_Information provided_:
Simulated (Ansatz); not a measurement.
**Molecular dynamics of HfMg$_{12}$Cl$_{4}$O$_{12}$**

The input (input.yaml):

_Assignment_: Each entry above is to be transcribed without alteration.

_Expected answer_:
Simulated (Ansatz); not a measurement.
**Molecular dynamics of HfMg$_{12}$Cl$_{4}$O$_{12}$**

The input (input.yaml):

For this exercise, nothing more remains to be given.